The full data must be written out exactly, with every line included.

◆ ◆ ◆

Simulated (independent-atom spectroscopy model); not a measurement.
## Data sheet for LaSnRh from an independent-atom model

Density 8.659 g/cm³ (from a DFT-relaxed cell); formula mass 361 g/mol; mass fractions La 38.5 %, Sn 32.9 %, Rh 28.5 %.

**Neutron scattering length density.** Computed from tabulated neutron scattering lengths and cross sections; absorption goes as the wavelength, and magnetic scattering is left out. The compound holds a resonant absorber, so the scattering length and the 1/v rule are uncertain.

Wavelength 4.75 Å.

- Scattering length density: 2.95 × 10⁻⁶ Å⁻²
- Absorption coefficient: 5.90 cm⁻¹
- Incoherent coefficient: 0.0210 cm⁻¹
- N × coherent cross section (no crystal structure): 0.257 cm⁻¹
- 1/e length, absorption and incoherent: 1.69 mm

◆ ◆ ◆

**Task response:**
Simulated (independent-atom spectroscopy model); not a measurement.
## Data sheet for LaSnRh from an independent-atom model

Density 8.659 g/cm³ (from a DFT-relaxed cell); formula mass 361 g/mol; mass fractions La 38.5 %, Sn 32.9 %, Rh 28.5 %.

**Neutron scattering length density.** Computed from tabulated neutron scattering lengths and cross sections; absorption goes as the wavelength, and magnetic scattering is left out. The compound holds a resonant absorber, so the scattering length and the 1/v rule are uncertain.

Wavelength 4.75 Å.

- Scattering length density: 2.95 × 10⁻⁶ Å⁻²
- Absorption coefficient: 5.90 cm⁻¹
- Incoherent coefficient: 0.0210 cm⁻¹
- N × coherent cross section (no crystal structure): 0.257 cm⁻¹
- 1/e length, absorption and incoherent: 1.69 mm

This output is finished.